(SOURCE INFORMATION)

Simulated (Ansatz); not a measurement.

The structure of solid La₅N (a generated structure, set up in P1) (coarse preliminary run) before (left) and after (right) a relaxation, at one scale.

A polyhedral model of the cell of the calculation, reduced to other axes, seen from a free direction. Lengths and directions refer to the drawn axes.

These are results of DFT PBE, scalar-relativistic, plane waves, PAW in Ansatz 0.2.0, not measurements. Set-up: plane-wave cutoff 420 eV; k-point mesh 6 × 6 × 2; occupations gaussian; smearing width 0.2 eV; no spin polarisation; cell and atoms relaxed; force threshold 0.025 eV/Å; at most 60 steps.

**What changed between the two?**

(End SOURCE INFORMATION)

◆ WORK INSTRUCTION: Extract the first line above and each line after it up to and including the one with "A polyhedral model", please, exactly and with nothing else.

◆ RESULT:
Simulated (Ansatz); not a measurement.

The structure of solid La₅N (a generated structure, set up in P1) (coarse preliminary run) before (left) and after (right) a relaxation, at one scale.

A polyhedral model of the cell of the calculation, reduced to other axes, seen from a free direction. Lengths and directions refer to the drawn axes.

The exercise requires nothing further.